Action item
Exactly as written, transcribe the data that follows.

┄┄┄┄┄┄┄┄┄┄┄┄┄┄┄┄┄┄┄┄

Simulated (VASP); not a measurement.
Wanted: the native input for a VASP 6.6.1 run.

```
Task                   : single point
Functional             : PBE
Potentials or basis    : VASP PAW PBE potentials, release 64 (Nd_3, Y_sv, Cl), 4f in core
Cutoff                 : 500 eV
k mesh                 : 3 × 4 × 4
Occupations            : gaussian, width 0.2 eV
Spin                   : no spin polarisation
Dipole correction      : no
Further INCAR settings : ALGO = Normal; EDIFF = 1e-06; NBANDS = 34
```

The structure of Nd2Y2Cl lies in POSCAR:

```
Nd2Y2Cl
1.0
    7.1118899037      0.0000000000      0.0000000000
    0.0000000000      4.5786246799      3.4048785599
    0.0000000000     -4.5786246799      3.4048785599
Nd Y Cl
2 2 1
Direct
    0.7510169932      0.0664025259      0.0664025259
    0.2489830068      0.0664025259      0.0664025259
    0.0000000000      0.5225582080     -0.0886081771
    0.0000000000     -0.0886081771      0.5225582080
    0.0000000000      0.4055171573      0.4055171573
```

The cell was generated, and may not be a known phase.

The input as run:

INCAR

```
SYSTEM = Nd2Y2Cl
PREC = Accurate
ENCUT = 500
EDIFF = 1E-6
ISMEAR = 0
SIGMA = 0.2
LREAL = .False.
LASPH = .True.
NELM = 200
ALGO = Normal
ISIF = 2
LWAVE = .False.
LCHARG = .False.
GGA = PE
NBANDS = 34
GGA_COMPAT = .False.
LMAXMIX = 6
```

┄┄┄┄┄┄┄┄┄┄┄┄┄┄┄┄┄┄┄┄

Reply
Simulated (VASP); not a measurement.
Wanted: the native input for a VASP 6.6.1 run.

```
Task                   : single point
Functional             : PBE
Potentials or basis    : VASP PAW PBE potentials, release 64 (Nd_3, Y_sv, Cl), 4f in core
Cutoff                 : 500 eV
k mesh                 : 3 × 4 × 4
Occupations            : gaussian, width 0.2 eV
Spin                   : no spin polarisation
Dipole correction      : no
Further INCAR settings : ALGO = Normal; EDIFF = 1e-06; NBANDS = 34
```

The structure of Nd2Y2Cl lies in POSCAR:

```
Nd2Y2Cl
1.0
    7.1118899037      0.0000000000      0.0000000000
    0.0000000000      4.5786246799      3.4048785599
    0.0000000000     -4.5786246799      3.4048785599
Nd Y Cl
2 2 1
Direct
    0.7510169932      0.0664025259      0.0664025259
    0.2489830068      0.0664025259      0.0664025259
    0.0000000000      0.5225582080     -0.0886081771
    0.0000000000     -0.0886081771      0.5225582080
    0.0000000000      0.4055171573      0.4055171573
```

The cell was generated, and may not be a known phase.

The input as run:

INCAR

```
SYSTEM = Nd2Y2Cl
PREC = Accurate
ENCUT = 500
EDIFF = 1E-6
ISMEAR = 0
SIGMA = 0.2
LREAL = .False.
LASPH = .True.
NELM = 200
ALGO = Normal
ISIF = 2
LWAVE = .False.
LCHARG = .False.
GGA = PE
NBANDS = 34
GGA_COMPAT = .False.
LMAXMIX = 6
```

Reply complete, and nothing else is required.